Repeat exactly the lines of the entries below from the one with "What gap does" through the one with "The cell and", both ends included, and nothing else.

▶ _Information shown_
=== Section Start ===

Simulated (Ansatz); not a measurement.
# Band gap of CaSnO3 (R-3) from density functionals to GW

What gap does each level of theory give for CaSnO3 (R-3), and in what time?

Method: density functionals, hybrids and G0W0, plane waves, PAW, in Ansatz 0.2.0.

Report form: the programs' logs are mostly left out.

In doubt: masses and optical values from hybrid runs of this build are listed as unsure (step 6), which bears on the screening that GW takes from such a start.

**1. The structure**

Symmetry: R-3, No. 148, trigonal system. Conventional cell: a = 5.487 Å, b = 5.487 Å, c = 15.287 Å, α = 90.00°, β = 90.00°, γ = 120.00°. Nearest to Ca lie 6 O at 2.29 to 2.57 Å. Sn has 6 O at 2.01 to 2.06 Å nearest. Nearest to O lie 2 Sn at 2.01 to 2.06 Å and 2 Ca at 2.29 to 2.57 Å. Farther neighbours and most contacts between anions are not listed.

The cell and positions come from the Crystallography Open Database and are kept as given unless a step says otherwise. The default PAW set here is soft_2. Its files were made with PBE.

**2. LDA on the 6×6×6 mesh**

=== Section End ===

▶ _Exercise result_
What gap does each level of theory give for CaSnO3 (R-3), and in what time?

Method: density functionals, hybrids and G0W0, plane waves, PAW, in Ansatz 0.2.0.

Report form: the programs' logs are mostly left out.

In doubt: masses and optical values from hybrid runs of this build are listed as unsure (step 6), which bears on the screening that GW takes from such a start.

**1. The structure**

Symmetry: R-3, No. 148, trigonal system. Conventional cell: a = 5.487 Å, b = 5.487 Å, c = 15.287 Å, α = 90.00°, β = 90.00°, γ = 120.00°. Nearest to Ca lie 6 O at 2.29 to 2.57 Å. Sn has 6 O at 2.01 to 2.06 Å nearest. Nearest to O lie 2 Sn at 2.01 to 2.06 Å and 2 Ca at 2.29 to 2.57 Å. Farther neighbours and most contacts between anions are not listed.

The cell and positions come from the Crystallography Open Database and are kept as given unless a step says otherwise. The default PAW set here is soft_2. Its files were made with PBE.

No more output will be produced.